== Segment start ==

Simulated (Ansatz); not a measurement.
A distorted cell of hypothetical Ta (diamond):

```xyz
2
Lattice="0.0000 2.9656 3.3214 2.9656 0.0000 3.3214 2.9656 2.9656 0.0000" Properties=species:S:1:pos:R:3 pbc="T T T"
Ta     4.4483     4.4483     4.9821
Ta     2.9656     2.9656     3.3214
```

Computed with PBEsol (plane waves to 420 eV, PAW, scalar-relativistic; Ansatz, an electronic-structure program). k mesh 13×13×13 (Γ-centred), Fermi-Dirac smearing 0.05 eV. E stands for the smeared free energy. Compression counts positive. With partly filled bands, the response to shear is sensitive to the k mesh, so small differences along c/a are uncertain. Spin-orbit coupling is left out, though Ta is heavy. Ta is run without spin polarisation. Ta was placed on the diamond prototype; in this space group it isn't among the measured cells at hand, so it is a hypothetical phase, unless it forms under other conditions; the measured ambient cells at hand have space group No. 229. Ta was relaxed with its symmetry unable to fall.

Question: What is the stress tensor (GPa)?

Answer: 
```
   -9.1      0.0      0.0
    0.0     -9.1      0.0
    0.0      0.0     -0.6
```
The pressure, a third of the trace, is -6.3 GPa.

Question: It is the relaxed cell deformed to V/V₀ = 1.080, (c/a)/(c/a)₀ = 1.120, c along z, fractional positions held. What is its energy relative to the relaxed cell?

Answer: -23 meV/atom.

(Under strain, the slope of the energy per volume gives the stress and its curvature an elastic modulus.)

== Segment end ==

• **WORK ORDER**:
Reproduce the listing above exactly, but only from its first line through the line holding "Answer: -23 meV/atom."; both of those lines are included.

• **PROBLEM SOLUTION**:
Simulated (Ansatz); not a measurement.
A distorted cell of hypothetical Ta (diamond):

```xyz
2
Lattice="0.0000 2.9656 3.3214 2.9656 0.0000 3.3214 2.9656 2.9656 0.0000" Properties=species:S:1:pos:R:3 pbc="T T T"
Ta     4.4483     4.4483     4.9821
Ta     2.9656     2.9656     3.3214
```

Computed with PBEsol (plane waves to 420 eV, PAW, scalar-relativistic; Ansatz, an electronic-structure program). k mesh 13×13×13 (Γ-centred), Fermi-Dirac smearing 0.05 eV. E stands for the smeared free energy. Compression counts positive. With partly filled bands, the response to shear is sensitive to the k mesh, so small differences along c/a are uncertain. Spin-orbit coupling is left out, though Ta is heavy. Ta is run without spin polarisation. Ta was placed on the diamond prototype; in this space group it isn't among the measured cells at hand, so it is a hypothetical phase, unless it forms under other conditions; the measured ambient cells at hand have space group No. 229. Ta was relaxed with its symmetry unable to fall.

Question: What is the stress tensor (GPa)?

Answer: 
```
   -9.1      0.0      0.0
    0.0     -9.1      0.0
    0.0      0.0     -0.6
```
The pressure, a third of the trace, is -6.3 GPa.

Question: It is the relaxed cell deformed to V/V₀ = 1.080, (c/a)/(c/a)₀ = 1.120, c along z, fractional positions held. What is its energy relative to the relaxed cell?

Answer: -23 meV/atom.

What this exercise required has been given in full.